Requirement:
The answer must consist of the records, repeated exactly.

Information provided:
================================

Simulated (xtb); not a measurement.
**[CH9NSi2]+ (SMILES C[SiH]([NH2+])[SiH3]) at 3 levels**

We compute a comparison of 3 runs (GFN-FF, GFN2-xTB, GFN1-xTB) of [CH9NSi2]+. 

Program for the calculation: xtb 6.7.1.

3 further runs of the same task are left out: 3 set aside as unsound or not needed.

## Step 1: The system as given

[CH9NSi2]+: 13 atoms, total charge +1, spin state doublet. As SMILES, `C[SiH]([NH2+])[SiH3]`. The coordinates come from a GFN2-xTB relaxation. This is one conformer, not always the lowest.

================================

Written reply:
Simulated (xtb); not a measurement.
**[CH9NSi2]+ (SMILES C[SiH]([NH2+])[SiH3]) at 3 levels**

We compute a comparison of 3 runs (GFN-FF, GFN2-xTB, GFN1-xTB) of [CH9NSi2]+. 

Program for the calculation: xtb 6.7.1.

3 further runs of the same task are left out: 3 set aside as unsound or not needed.

## Step 1: The system as given

[CH9NSi2]+: 13 atoms, total charge +1, spin state doublet. As SMILES, `C[SiH]([NH2+])[SiH3]`. The coordinates come from a GFN2-xTB relaxation. This is one conformer, not always the lowest.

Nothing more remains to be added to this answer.